── Record extracts

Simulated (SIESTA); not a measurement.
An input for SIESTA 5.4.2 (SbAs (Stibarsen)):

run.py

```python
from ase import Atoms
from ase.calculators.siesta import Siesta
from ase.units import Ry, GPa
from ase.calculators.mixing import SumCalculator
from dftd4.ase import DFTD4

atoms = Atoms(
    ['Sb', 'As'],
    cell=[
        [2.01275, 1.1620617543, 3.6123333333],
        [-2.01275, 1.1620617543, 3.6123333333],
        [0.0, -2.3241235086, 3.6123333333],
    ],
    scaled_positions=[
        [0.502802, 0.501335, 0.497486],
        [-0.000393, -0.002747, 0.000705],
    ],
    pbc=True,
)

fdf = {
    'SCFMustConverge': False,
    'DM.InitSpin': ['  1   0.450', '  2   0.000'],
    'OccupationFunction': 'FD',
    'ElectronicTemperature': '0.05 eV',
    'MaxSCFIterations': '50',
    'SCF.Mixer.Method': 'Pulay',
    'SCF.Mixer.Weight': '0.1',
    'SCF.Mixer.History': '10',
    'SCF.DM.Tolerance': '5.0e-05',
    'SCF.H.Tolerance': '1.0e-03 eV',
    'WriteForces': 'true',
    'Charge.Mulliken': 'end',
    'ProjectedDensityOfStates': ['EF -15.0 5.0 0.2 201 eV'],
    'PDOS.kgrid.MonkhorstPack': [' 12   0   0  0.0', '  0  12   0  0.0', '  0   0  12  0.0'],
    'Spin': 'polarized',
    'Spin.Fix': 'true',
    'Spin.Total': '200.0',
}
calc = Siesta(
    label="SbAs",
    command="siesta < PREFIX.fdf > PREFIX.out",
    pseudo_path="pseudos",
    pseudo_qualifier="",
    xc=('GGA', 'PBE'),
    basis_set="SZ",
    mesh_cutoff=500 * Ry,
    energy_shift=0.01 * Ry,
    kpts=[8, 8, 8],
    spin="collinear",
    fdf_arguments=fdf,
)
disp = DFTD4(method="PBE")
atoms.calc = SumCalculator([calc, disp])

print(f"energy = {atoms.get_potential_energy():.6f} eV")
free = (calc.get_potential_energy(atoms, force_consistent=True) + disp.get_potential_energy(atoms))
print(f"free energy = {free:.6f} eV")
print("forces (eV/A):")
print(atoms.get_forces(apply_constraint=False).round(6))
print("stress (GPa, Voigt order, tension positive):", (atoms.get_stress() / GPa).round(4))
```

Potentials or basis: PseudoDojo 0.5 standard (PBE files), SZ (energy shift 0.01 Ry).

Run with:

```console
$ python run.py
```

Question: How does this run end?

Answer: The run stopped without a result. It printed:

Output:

────

# Assignment
Lines from the start of the entries through the one containing "Answer: The run" are to be set down again exactly, both ends included.

# Response area
Simulated (SIESTA); not a measurement.
An input for SIESTA 5.4.2 (SbAs (Stibarsen)):

run.py

```python
from ase import Atoms
from ase.calculators.siesta import Siesta
from ase.units import Ry, GPa
from ase.calculators.mixing import SumCalculator
from dftd4.ase import DFTD4

atoms = Atoms(
    ['Sb', 'As'],
    cell=[
        [2.01275, 1.1620617543, 3.6123333333],
        [-2.01275, 1.1620617543, 3.6123333333],
        [0.0, -2.3241235086, 3.6123333333],
    ],
    scaled_positions=[
        [0.502802, 0.501335, 0.497486],
        [-0.000393, -0.002747, 0.000705],
    ],
    pbc=True,
)

fdf = {
    'SCFMustConverge': False,
    'DM.InitSpin': ['  1   0.450', '  2   0.000'],
    'OccupationFunction': 'FD',
    'ElectronicTemperature': '0.05 eV',
    'MaxSCFIterations': '50',
    'SCF.Mixer.Method': 'Pulay',
    'SCF.Mixer.Weight': '0.1',
    'SCF.Mixer.History': '10',
    'SCF.DM.Tolerance': '5.0e-05',
    'SCF.H.Tolerance': '1.0e-03 eV',
    'WriteForces': 'true',
    'Charge.Mulliken': 'end',
    'ProjectedDensityOfStates': ['EF -15.0 5.0 0.2 201 eV'],
    'PDOS.kgrid.MonkhorstPack': [' 12   0   0  0.0', '  0  12   0  0.0', '  0   0  12  0.0'],
    'Spin': 'polarized',
    'Spin.Fix': 'true',
    'Spin.Total': '200.0',
}
calc = Siesta(
    label="SbAs",
    command="siesta < PREFIX.fdf > PREFIX.out",
    pseudo_path="pseudos",
    pseudo_qualifier="",
    xc=('GGA', 'PBE'),
    basis_set="SZ",
    mesh_cutoff=500 * Ry,
    energy_shift=0.01 * Ry,
    kpts=[8, 8, 8],
    spin="collinear",
    fdf_arguments=fdf,
)
disp = DFTD4(method="PBE")
atoms.calc = SumCalculator([calc, disp])

print(f"energy = {atoms.get_potential_energy():.6f} eV")
free = (calc.get_potential_energy(atoms, force_consistent=True) + disp.get_potential_energy(atoms))
print(f"free energy = {free:.6f} eV")
print("forces (eV/A):")
print(atoms.get_forces(apply_constraint=False).round(6))
print("stress (GPa, Voigt order, tension positive):", (atoms.get_stress() / GPa).round(4))
```

Potentials or basis: PseudoDojo 0.5 standard (PBE files), SZ (energy shift 0.01 Ry).

Run with:

```console
$ python run.py
```

Question: How does this run end?

Answer: The run stopped without a result. It printed:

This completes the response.